Material supplied
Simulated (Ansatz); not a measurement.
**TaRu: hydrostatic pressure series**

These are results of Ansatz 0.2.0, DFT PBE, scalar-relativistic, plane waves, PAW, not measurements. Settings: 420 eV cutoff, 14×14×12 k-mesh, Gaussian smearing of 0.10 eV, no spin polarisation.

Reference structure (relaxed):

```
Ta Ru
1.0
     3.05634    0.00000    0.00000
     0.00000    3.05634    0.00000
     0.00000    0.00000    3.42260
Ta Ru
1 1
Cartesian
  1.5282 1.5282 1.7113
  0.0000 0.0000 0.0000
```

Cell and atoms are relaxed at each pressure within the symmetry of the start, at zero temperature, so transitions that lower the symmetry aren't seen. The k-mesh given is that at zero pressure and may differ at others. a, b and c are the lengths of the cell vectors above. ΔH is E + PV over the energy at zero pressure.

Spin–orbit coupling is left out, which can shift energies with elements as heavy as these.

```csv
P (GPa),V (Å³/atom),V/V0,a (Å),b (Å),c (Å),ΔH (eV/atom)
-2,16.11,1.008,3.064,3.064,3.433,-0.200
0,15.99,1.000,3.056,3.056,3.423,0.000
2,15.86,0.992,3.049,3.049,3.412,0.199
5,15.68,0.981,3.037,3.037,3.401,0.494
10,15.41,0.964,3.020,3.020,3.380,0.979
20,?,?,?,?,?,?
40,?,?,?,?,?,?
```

Requirement
Could you repeat every record above exactly as it appears?

Task solution
Simulated (Ansatz); not a measurement.
**TaRu: hydrostatic pressure series**

These are results of Ansatz 0.2.0, DFT PBE, scalar-relativistic, plane waves, PAW, not measurements. Settings: 420 eV cutoff, 14×14×12 k-mesh, Gaussian smearing of 0.10 eV, no spin polarisation.

Reference structure (relaxed):

```
Ta Ru
1.0
     3.05634    0.00000    0.00000
     0.00000    3.05634    0.00000
     0.00000    0.00000    3.42260
Ta Ru
1 1
Cartesian
  1.5282 1.5282 1.7113
  0.0000 0.0000 0.0000
```

Cell and atoms are relaxed at each pressure within the symmetry of the start, at zero temperature, so transitions that lower the symmetry aren't seen. The k-mesh given is that at zero pressure and may differ at others. a, b and c are the lengths of the cell vectors above. ΔH is E + PV over the energy at zero pressure.

Spin–orbit coupling is left out, which can shift energies with elements as heavy as these.

```csv
P (GPa),V (Å³/atom),V/V0,a (Å),b (Å),c (Å),ΔH (eV/atom)
-2,16.11,1.008,3.064,3.064,3.433,-0.200
0,15.99,1.000,3.056,3.056,3.423,0.000
2,15.86,0.992,3.049,3.049,3.412,0.199
5,15.68,0.981,3.037,3.037,3.401,0.494
10,15.41,0.964,3.020,3.020,3.380,0.979
20,?,?,?,?,?,?
40,?,?,?,?,?,?
```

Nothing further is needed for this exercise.